- [Data shown]:
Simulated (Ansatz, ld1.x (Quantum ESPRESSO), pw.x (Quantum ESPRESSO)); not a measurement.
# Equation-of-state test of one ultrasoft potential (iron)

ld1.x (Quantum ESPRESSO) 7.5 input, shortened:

- [Work task]: Nothing in the records above may be left out; repeat them exactly.

- [Written answer]:
Simulated (Ansatz, ld1.x (Quantum ESPRESSO), pw.x (Quantum ESPRESSO)); not a measurement.
# Equation-of-state test of one ultrasoft potential (iron)

ld1.x (Quantum ESPRESSO) 7.5 input, shortened:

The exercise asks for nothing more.